## Activity
Reproduce the full listing exactly.

## Provided material
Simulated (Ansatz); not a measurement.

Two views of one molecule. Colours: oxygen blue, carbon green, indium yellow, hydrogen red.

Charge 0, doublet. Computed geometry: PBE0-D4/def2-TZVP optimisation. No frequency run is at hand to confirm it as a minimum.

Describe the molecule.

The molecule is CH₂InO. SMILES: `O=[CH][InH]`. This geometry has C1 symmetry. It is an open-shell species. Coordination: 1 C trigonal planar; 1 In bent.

## Expected answer
Simulated (Ansatz); not a measurement.

Two views of one molecule. Colours: oxygen blue, carbon green, indium yellow, hydrogen red.

Charge 0, doublet. Computed geometry: PBE0-D4/def2-TZVP optimisation. No frequency run is at hand to confirm it as a minimum.

Describe the molecule.

The molecule is CH₂InO. SMILES: `O=[CH][InH]`. This geometry has C1 symmetry. It is an open-shell species. Coordination: 1 C trigonal planar; 1 In bent.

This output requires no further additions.